ACTION ITEM
Two lines in the listing below mark the span: one contains "- Free energy: -1821.6784" and one contains "- k-points at the start of the run: 16". Reproduce both of them and everything between, exactly.

GIVEN INFORMATION
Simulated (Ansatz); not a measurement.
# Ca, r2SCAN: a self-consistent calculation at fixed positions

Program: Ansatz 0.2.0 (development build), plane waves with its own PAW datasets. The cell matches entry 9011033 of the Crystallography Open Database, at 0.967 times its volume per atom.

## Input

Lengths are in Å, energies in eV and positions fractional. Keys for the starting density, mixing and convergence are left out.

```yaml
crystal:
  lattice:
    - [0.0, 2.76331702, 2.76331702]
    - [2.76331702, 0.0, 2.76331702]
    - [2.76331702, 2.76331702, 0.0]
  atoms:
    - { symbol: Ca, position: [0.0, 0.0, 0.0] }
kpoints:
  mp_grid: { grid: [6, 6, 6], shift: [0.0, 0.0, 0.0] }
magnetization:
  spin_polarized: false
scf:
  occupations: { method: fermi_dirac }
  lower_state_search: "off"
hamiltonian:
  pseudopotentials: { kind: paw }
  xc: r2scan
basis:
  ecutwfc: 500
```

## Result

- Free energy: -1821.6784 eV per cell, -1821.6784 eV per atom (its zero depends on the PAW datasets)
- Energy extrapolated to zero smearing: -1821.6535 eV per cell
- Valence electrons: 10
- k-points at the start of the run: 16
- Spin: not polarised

RESPONSE BOX
- Free energy: -1821.6784 eV per cell, -1821.6784 eV per atom (its zero depends on the PAW datasets)
- Energy extrapolated to zero smearing: -1821.6535 eV per cell
- Valence electrons: 10
- k-points at the start of the run: 16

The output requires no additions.